# Required action
Only the lines from the opening of the material through the one containing "# Energy loss in MgB₂ at growing momentum" should be reproduced, each exactly as it stands.

------------------------------------------------------------------------
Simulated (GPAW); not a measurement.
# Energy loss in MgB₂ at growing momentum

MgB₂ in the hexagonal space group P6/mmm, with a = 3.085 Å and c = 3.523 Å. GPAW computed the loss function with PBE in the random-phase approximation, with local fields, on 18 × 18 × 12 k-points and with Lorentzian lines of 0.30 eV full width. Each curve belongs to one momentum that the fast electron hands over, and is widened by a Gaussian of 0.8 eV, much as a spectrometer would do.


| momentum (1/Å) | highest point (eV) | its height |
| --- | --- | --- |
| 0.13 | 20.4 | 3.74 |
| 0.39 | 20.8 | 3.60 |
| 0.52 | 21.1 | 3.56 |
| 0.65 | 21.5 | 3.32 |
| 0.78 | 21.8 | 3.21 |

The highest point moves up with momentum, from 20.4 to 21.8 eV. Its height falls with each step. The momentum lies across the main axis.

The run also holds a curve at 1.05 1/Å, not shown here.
------------------------------------------------------------------------

# Worked solution
Simulated (GPAW); not a measurement.
# Energy loss in MgB₂ at growing momentum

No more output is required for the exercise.